> [TASK ITEM]: In the records that follow, the lines from the one containing "Report form: the" to the one containing "The structure is", inclusive, are to be given again exactly.

------------------------------------

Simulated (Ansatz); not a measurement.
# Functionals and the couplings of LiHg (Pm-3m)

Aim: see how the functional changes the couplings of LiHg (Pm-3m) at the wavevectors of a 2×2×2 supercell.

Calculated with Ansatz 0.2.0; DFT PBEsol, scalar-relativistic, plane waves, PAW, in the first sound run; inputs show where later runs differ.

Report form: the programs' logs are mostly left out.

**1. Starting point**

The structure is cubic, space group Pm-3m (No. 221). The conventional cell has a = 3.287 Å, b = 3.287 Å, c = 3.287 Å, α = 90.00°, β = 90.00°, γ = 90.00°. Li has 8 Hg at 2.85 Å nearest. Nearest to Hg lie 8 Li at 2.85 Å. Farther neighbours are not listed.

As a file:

------------------------------------

> [ANSWER BOX]:
Report form: the programs' logs are mostly left out.

**1. Starting point**

The structure is cubic, space group Pm-3m (No. 221). The conventional cell has a = 3.287 Å, b = 3.287 Å, c = 3.287 Å, α = 90.00°, β = 90.00°, γ = 90.00°. Li has 8 Hg at 2.85 Å nearest. Nearest to Hg lie 8 Li at 2.85 Å. Farther neighbours are not listed.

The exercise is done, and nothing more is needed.